### Requirement
Print the first line of the material below and each line after it, exactly as written, ending with the line that contains "POTCAR, in this".

______
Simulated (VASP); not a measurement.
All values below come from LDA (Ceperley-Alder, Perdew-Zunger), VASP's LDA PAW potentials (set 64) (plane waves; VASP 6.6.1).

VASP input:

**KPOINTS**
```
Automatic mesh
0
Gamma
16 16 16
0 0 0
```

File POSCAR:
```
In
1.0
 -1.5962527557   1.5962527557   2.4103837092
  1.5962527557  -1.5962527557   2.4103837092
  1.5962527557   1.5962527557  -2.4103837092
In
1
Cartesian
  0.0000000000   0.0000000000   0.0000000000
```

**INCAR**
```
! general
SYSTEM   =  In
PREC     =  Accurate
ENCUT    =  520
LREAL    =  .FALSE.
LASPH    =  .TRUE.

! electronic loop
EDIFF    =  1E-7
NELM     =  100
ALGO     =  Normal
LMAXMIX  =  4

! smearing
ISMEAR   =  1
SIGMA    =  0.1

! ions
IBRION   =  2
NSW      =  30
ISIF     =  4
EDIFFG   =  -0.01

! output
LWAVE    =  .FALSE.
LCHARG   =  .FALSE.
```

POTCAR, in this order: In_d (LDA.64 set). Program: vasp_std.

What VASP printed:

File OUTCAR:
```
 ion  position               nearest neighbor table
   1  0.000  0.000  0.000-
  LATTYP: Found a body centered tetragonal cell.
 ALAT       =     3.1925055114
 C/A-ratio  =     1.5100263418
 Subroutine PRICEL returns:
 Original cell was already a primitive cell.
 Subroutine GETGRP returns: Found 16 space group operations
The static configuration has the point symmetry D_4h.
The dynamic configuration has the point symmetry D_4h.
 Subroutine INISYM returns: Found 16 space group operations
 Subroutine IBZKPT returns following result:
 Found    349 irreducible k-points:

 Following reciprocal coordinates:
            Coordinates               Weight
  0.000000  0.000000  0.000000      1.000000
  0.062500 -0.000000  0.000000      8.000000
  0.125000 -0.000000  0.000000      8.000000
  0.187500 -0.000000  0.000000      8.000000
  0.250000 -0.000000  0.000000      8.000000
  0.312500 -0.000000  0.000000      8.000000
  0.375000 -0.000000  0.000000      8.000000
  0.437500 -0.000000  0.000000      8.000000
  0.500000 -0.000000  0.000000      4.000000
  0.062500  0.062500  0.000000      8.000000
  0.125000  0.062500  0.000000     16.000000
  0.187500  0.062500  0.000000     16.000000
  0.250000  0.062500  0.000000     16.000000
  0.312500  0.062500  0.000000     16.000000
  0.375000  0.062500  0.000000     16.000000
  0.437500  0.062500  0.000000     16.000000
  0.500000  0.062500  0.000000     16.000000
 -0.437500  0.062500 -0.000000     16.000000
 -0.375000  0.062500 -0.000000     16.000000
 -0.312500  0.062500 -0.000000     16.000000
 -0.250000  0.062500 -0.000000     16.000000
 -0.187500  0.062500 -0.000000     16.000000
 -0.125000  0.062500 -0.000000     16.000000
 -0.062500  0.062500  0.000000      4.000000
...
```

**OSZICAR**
______

### Problem solution
Simulated (VASP); not a measurement.
All values below come from LDA (Ceperley-Alder, Perdew-Zunger), VASP's LDA PAW potentials (set 64) (plane waves; VASP 6.6.1).

VASP input:

**KPOINTS**
```
Automatic mesh
0
Gamma
16 16 16
0 0 0
```

File POSCAR:
```
In
1.0
 -1.5962527557   1.5962527557   2.4103837092
  1.5962527557  -1.5962527557   2.4103837092
  1.5962527557   1.5962527557  -2.4103837092
In
1
Cartesian
  0.0000000000   0.0000000000   0.0000000000
```

**INCAR**
```
! general
SYSTEM   =  In
PREC     =  Accurate
ENCUT    =  520
LREAL    =  .FALSE.
LASPH    =  .TRUE.

! electronic loop
EDIFF    =  1E-7
NELM     =  100
ALGO     =  Normal
LMAXMIX  =  4

! smearing
ISMEAR   =  1
SIGMA    =  0.1

! ions
IBRION   =  2
NSW      =  30
ISIF     =  4
EDIFFG   =  -0.01

! output
LWAVE    =  .FALSE.
LCHARG   =  .FALSE.
```

POTCAR, in this order: In_d (LDA.64 set). Program: vasp_std.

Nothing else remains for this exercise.